> _RECORDED DATA_
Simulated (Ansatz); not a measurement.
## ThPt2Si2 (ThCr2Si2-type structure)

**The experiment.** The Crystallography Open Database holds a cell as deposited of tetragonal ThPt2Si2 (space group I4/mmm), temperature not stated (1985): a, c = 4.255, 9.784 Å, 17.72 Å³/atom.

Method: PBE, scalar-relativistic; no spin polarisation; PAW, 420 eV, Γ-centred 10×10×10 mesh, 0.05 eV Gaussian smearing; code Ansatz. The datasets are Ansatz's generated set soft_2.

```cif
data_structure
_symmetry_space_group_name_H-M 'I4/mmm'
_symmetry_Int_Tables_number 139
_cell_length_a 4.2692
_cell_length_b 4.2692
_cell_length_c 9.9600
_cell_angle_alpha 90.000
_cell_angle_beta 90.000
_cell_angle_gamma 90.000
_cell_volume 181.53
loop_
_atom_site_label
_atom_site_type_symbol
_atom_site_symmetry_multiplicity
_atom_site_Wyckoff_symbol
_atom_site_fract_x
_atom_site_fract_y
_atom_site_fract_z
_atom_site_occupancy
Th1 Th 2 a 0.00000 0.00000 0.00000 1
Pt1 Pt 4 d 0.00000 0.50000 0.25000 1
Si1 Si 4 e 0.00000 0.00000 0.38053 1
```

> _ASSIGNED TASK_
Please copy, exactly as written, every line in the listing above from the line with "## ThPt2Si2 (ThCr2Si2-type structure)" up to and including the line with "Å, 17.72 Å³/atom.".

> _ANSWER AREA_
## ThPt2Si2 (ThCr2Si2-type structure)

**The experiment.** The Crystallography Open Database holds a cell as deposited of tetragonal ThPt2Si2 (space group I4/mmm), temperature not stated (1985): a, c = 4.255, 9.784 Å, 17.72 Å³/atom.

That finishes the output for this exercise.